Copy every record below exactly as it stands.

Given records Start Marker

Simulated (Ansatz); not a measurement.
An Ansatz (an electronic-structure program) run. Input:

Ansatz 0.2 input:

Given records End Marker

* [Written response]
Simulated (Ansatz); not a measurement.
An Ansatz (an electronic-structure program) run. Input:

Ansatz 0.2 input:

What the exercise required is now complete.